*Listed entries*
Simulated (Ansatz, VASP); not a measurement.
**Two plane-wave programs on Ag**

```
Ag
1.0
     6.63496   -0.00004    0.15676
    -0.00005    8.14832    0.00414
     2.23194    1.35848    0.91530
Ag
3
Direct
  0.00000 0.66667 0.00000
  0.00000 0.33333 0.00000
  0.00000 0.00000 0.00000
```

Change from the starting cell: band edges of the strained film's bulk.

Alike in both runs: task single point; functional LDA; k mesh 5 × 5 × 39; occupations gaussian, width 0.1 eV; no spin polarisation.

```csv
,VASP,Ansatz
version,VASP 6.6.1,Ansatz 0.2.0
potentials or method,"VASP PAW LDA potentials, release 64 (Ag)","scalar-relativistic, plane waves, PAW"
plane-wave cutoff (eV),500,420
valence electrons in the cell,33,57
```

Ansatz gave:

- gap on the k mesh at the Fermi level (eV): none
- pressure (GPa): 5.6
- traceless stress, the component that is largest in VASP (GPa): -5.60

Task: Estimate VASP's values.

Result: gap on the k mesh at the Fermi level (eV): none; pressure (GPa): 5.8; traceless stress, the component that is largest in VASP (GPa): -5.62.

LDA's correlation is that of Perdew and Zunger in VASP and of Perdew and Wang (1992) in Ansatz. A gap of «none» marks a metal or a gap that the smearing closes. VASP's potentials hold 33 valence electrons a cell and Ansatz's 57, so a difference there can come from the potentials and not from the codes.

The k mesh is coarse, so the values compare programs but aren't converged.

*Assignment*
Transcribe all of the lines in the records precisely.

*Exercise answer*
Simulated (Ansatz, VASP); not a measurement.
**Two plane-wave programs on Ag**

```
Ag
1.0
     6.63496   -0.00004    0.15676
    -0.00005    8.14832    0.00414
     2.23194    1.35848    0.91530
Ag
3
Direct
  0.00000 0.66667 0.00000
  0.00000 0.33333 0.00000
  0.00000 0.00000 0.00000
```

Change from the starting cell: band edges of the strained film's bulk.

Alike in both runs: task single point; functional LDA; k mesh 5 × 5 × 39; occupations gaussian, width 0.1 eV; no spin polarisation.

```csv
,VASP,Ansatz
version,VASP 6.6.1,Ansatz 0.2.0
potentials or method,"VASP PAW LDA potentials, release 64 (Ag)","scalar-relativistic, plane waves, PAW"
plane-wave cutoff (eV),500,420
valence electrons in the cell,33,57
```

Ansatz gave:

- gap on the k mesh at the Fermi level (eV): none
- pressure (GPa): 5.6
- traceless stress, the component that is largest in VASP (GPa): -5.60

Task: Estimate VASP's values.

Result: gap on the k mesh at the Fermi level (eV): none; pressure (GPa): 5.8; traceless stress, the component that is largest in VASP (GPa): -5.62.

LDA's correlation is that of Perdew and Zunger in VASP and of Perdew and Wang (1992) in Ansatz. A gap of «none» marks a metal or a gap that the smearing closes. VASP's potentials hold 33 valence electrons a cell and Ansatz's 57, so a difference there can come from the potentials and not from the codes.

The k mesh is coarse, so the values compare programs but aren't converged.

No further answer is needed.